▸ **BRIEF**
Please quote exactly the opening lines of the data, from the first line to the one where "Symmetry: R3m, No." appears.

▸ **INFORMATION SUPPLIED**
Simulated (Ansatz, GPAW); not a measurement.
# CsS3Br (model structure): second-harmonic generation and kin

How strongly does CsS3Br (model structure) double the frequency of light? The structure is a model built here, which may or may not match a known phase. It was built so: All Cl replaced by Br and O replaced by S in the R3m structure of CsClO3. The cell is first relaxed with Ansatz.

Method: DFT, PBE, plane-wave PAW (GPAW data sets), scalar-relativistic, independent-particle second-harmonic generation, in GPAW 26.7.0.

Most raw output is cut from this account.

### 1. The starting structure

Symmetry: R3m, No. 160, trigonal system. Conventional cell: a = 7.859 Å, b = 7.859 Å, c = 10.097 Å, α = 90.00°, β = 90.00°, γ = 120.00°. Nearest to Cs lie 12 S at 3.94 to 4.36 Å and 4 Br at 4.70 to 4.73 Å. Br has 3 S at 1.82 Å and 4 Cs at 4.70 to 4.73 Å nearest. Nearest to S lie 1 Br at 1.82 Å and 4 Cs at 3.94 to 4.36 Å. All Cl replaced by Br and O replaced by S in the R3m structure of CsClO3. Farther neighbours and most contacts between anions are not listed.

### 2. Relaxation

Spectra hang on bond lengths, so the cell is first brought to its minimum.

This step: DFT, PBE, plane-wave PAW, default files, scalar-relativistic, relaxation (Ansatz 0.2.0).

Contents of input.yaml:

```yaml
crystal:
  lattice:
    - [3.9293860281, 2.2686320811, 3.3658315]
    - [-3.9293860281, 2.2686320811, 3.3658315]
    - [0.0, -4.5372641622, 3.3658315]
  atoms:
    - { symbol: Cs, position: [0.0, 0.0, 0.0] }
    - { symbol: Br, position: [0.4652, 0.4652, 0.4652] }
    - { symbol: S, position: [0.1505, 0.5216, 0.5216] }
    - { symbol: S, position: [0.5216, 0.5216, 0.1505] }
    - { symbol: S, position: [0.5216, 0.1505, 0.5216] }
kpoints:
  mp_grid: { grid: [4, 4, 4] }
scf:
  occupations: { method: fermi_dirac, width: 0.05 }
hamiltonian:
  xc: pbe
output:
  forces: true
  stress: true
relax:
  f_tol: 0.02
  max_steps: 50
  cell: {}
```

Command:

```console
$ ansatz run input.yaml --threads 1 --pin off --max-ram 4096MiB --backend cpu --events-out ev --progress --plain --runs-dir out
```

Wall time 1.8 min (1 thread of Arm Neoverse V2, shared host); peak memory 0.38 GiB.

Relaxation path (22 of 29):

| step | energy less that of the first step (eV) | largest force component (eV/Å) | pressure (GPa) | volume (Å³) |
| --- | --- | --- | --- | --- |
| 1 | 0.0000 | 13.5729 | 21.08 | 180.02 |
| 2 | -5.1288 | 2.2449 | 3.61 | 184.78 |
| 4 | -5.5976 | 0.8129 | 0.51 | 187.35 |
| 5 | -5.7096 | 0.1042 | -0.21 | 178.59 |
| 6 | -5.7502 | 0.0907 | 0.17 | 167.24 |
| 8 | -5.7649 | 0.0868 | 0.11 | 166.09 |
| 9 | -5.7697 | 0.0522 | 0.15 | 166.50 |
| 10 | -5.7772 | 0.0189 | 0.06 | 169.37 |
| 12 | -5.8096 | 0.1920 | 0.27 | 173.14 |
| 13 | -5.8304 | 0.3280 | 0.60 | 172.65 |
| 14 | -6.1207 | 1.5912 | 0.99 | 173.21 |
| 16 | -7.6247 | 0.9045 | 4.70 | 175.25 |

▸ **EXERCISE SOLUTION**
Simulated (Ansatz, GPAW); not a measurement.
# CsS3Br (model structure): second-harmonic generation and kin

How strongly does CsS3Br (model structure) double the frequency of light? The structure is a model built here, which may or may not match a known phase. It was built so: All Cl replaced by Br and O replaced by S in the R3m structure of CsClO3. The cell is first relaxed with Ansatz.

Method: DFT, PBE, plane-wave PAW (GPAW data sets), scalar-relativistic, independent-particle second-harmonic generation, in GPAW 26.7.0.

Most raw output is cut from this account.

### 1. The starting structure

Symmetry: R3m, No. 160, trigonal system. Conventional cell: a = 7.859 Å, b = 7.859 Å, c = 10.097 Å, α = 90.00°, β = 90.00°, γ = 120.00°. Nearest to Cs lie 12 S at 3.94 to 4.36 Å and 4 Br at 4.70 to 4.73 Å. Br has 3 S at 1.82 Å and 4 Cs at 4.70 to 4.73 Å nearest. Nearest to S lie 1 Br at 1.82 Å and 4 Cs at 3.94 to 4.36 Å. All Cl replaced by Br and O replaced by S in the R3m structure of CsClO3. Farther neighbours and most contacts between anions are not listed.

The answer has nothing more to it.